···
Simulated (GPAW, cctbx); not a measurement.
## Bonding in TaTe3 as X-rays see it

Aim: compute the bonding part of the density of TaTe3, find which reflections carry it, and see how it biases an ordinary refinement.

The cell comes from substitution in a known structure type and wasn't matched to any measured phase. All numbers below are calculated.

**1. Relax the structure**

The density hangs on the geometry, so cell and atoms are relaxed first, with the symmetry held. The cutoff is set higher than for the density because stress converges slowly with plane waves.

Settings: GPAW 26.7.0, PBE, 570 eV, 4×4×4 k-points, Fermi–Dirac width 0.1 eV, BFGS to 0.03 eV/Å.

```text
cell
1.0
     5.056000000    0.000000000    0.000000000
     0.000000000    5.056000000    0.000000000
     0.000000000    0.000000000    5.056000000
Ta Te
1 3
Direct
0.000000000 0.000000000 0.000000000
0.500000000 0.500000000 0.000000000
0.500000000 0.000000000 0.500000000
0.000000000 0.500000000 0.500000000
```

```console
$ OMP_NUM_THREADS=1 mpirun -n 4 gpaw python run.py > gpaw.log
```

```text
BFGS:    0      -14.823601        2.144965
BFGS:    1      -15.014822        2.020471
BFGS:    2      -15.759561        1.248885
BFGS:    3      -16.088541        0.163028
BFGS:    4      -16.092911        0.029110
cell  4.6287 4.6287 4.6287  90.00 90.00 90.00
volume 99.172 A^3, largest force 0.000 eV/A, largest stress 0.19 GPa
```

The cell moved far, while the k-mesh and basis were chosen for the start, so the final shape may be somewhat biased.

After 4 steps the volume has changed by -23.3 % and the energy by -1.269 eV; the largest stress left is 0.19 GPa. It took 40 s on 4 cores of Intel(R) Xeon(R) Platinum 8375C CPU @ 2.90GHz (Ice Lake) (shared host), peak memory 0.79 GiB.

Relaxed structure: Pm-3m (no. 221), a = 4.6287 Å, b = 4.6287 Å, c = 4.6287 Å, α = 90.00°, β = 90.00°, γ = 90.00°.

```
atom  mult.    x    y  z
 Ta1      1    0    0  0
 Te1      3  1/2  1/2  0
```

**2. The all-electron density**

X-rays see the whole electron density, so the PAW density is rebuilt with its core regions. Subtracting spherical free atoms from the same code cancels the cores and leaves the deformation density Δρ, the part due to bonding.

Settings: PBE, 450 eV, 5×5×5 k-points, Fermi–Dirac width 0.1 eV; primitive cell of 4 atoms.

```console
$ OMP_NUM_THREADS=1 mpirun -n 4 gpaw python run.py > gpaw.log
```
···

▸ Work task: All lines from the first line of the listing above through the line containing "After 4 steps" are to be retyped exactly. Leave out any other line.

▸ Worked solution:
Simulated (GPAW, cctbx); not a measurement.
## Bonding in TaTe3 as X-rays see it

Aim: compute the bonding part of the density of TaTe3, find which reflections carry it, and see how it biases an ordinary refinement.

The cell comes from substitution in a known structure type and wasn't matched to any measured phase. All numbers below are calculated.

**1. Relax the structure**

The density hangs on the geometry, so cell and atoms are relaxed first, with the symmetry held. The cutoff is set higher than for the density because stress converges slowly with plane waves.

Settings: GPAW 26.7.0, PBE, 570 eV, 4×4×4 k-points, Fermi–Dirac width 0.1 eV, BFGS to 0.03 eV/Å.

```text
cell
1.0
     5.056000000    0.000000000    0.000000000
     0.000000000    5.056000000    0.000000000
     0.000000000    0.000000000    5.056000000
Ta Te
1 3
Direct
0.000000000 0.000000000 0.000000000
0.500000000 0.500000000 0.000000000
0.500000000 0.000000000 0.500000000
0.000000000 0.500000000 0.500000000
```

```console
$ OMP_NUM_THREADS=1 mpirun -n 4 gpaw python run.py > gpaw.log
```

```text
BFGS:    0      -14.823601        2.144965
BFGS:    1      -15.014822        2.020471
BFGS:    2      -15.759561        1.248885
BFGS:    3      -16.088541        0.163028
BFGS:    4      -16.092911        0.029110
cell  4.6287 4.6287 4.6287  90.00 90.00 90.00
volume 99.172 A^3, largest force 0.000 eV/A, largest stress 0.19 GPa
```

The cell moved far, while the k-mesh and basis were chosen for the start, so the final shape may be somewhat biased.

After 4 steps the volume has changed by -23.3 % and the energy by -1.269 eV; the largest stress left is 0.19 GPa. It took 40 s on 4 cores of Intel(R) Xeon(R) Platinum 8375C CPU @ 2.90GHz (Ice Lake) (shared host), peak memory 0.79 GiB.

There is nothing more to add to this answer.